- **Assignment**
Return every line of the listing, exactly as it reads.

*-*-*
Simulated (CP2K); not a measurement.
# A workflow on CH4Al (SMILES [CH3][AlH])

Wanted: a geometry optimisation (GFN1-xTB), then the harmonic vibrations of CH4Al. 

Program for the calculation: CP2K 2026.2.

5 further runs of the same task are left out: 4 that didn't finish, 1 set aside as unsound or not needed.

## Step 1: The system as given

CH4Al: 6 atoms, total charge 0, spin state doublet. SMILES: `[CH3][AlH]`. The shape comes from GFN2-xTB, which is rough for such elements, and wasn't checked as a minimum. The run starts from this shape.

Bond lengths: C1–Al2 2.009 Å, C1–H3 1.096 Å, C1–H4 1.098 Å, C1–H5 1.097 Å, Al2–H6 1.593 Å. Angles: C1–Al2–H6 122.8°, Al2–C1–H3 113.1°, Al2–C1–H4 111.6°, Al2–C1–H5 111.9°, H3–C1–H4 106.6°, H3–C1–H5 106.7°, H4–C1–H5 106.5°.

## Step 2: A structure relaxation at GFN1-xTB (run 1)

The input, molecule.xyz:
*-*-*

- **Response box**
Simulated (CP2K); not a measurement.
# A workflow on CH4Al (SMILES [CH3][AlH])

Wanted: a geometry optimisation (GFN1-xTB), then the harmonic vibrations of CH4Al. 

Program for the calculation: CP2K 2026.2.

5 further runs of the same task are left out: 4 that didn't finish, 1 set aside as unsound or not needed.

## Step 1: The system as given

CH4Al: 6 atoms, total charge 0, spin state doublet. SMILES: `[CH3][AlH]`. The shape comes from GFN2-xTB, which is rough for such elements, and wasn't checked as a minimum. The run starts from this shape.

Bond lengths: C1–Al2 2.009 Å, C1–H3 1.096 Å, C1–H4 1.098 Å, C1–H5 1.097 Å, Al2–H6 1.593 Å. Angles: C1–Al2–H6 122.8°, Al2–C1–H3 113.1°, Al2–C1–H4 111.6°, Al2–C1–H5 111.9°, H3–C1–H4 106.6°, H3–C1–H5 106.7°, H4–C1–H5 106.5°.

## Step 2: A structure relaxation at GFN1-xTB (run 1)

The input, molecule.xyz:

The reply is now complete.